TASK ITEM
Copy all of the data below without altering a single line.

EXTRACTED INFORMATION
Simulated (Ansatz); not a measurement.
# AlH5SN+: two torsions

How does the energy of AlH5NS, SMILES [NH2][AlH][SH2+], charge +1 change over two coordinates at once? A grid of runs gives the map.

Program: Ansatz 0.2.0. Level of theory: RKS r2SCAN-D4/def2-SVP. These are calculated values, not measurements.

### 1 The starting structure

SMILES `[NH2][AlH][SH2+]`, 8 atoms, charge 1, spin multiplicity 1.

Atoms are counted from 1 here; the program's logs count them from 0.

TASK RESPONSE
Simulated (Ansatz); not a measurement.
# AlH5SN+: two torsions

How does the energy of AlH5NS, SMILES [NH2][AlH][SH2+], charge +1 change over two coordinates at once? A grid of runs gives the map.

Program: Ansatz 0.2.0. Level of theory: RKS r2SCAN-D4/def2-SVP. These are calculated values, not measurements.

### 1 The starting structure

SMILES `[NH2][AlH][SH2+]`, 8 atoms, charge 1, spin multiplicity 1.

Atoms are counted from 1 here; the program's logs count them from 0.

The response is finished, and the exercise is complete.